=== Exercise data ===
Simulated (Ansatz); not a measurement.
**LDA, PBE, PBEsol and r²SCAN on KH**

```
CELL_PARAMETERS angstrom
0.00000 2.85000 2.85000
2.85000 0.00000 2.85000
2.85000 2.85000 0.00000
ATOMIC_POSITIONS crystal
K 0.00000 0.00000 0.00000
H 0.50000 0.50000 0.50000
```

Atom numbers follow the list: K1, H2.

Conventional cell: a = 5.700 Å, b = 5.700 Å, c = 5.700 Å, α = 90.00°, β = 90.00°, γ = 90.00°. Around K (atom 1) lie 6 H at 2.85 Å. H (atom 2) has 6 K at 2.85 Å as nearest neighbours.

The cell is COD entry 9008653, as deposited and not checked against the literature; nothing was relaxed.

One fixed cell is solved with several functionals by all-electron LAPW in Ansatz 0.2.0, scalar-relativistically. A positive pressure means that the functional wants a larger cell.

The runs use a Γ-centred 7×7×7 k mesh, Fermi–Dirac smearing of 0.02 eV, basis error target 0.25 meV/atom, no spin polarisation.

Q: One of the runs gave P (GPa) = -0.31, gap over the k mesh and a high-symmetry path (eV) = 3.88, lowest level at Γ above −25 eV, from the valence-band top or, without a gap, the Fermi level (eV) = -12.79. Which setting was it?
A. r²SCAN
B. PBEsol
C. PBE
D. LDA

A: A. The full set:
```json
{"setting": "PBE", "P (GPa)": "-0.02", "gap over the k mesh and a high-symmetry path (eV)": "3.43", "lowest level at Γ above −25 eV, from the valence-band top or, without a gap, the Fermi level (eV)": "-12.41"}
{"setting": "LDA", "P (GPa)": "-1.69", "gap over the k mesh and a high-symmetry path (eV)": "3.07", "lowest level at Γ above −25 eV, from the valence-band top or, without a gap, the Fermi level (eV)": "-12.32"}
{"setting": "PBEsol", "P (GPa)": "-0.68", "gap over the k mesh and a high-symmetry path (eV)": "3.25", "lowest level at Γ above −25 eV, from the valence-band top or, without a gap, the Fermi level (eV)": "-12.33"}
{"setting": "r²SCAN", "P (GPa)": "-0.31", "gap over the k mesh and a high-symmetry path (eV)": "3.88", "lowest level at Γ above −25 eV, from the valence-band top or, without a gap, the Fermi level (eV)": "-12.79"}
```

=== Work request ===
Reproduce precisely, and with no line left out, each line from the top of the entries through the line that carries "The runs use".

=== Result ===
Simulated (Ansatz); not a measurement.
**LDA, PBE, PBEsol and r²SCAN on KH**

```
CELL_PARAMETERS angstrom
0.00000 2.85000 2.85000
2.85000 0.00000 2.85000
2.85000 2.85000 0.00000
ATOMIC_POSITIONS crystal
K 0.00000 0.00000 0.00000
H 0.50000 0.50000 0.50000
```

Atom numbers follow the list: K1, H2.

Conventional cell: a = 5.700 Å, b = 5.700 Å, c = 5.700 Å, α = 90.00°, β = 90.00°, γ = 90.00°. Around K (atom 1) lie 6 H at 2.85 Å. H (atom 2) has 6 K at 2.85 Å as nearest neighbours.

The cell is COD entry 9008653, as deposited and not checked against the literature; nothing was relaxed.

One fixed cell is solved with several functionals by all-electron LAPW in Ansatz 0.2.0, scalar-relativistically. A positive pressure means that the functional wants a larger cell.

The runs use a Γ-centred 7×7×7 k mesh, Fermi–Dirac smearing of 0.02 eV, basis error target 0.25 meV/atom, no spin polarisation.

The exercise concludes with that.